--- Record excerpts Enclosed Below ---

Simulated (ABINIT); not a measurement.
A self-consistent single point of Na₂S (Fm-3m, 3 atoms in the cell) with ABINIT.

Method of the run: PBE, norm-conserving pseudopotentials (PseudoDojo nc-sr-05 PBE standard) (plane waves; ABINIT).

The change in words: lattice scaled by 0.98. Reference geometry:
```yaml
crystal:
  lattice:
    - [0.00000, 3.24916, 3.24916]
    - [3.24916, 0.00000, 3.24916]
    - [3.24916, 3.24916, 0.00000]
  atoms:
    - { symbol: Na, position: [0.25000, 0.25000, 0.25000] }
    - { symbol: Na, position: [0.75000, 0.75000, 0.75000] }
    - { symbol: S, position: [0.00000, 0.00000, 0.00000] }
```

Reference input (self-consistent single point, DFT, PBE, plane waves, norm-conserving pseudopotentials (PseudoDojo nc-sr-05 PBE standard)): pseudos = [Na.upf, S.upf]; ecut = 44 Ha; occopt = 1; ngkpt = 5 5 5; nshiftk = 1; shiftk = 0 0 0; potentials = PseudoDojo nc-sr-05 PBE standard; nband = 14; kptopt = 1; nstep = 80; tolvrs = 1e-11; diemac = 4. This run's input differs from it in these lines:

--- End of Enclosed Record excerpts ---

Work request: Go through the records above and copy each line exactly.

Answer section:
Simulated (ABINIT); not a measurement.
A self-consistent single point of Na₂S (Fm-3m, 3 atoms in the cell) with ABINIT.

Method of the run: PBE, norm-conserving pseudopotentials (PseudoDojo nc-sr-05 PBE standard) (plane waves; ABINIT).

The change in words: lattice scaled by 0.98. Reference geometry:
```yaml
crystal:
  lattice:
    - [0.00000, 3.24916, 3.24916]
    - [3.24916, 0.00000, 3.24916]
    - [3.24916, 3.24916, 0.00000]
  atoms:
    - { symbol: Na, position: [0.25000, 0.25000, 0.25000] }
    - { symbol: Na, position: [0.75000, 0.75000, 0.75000] }
    - { symbol: S, position: [0.00000, 0.00000, 0.00000] }
```

Reference input (self-consistent single point, DFT, PBE, plane waves, norm-conserving pseudopotentials (PseudoDojo nc-sr-05 PBE standard)): pseudos = [Na.upf, S.upf]; ecut = 44 Ha; occopt = 1; ngkpt = 5 5 5; nshiftk = 1; shiftk = 0 0 0; potentials = PseudoDojo nc-sr-05 PBE standard; nband = 14; kptopt = 1; nstep = 80; tolvrs = 1e-11; diemac = 4. This run's input differs from it in these lines:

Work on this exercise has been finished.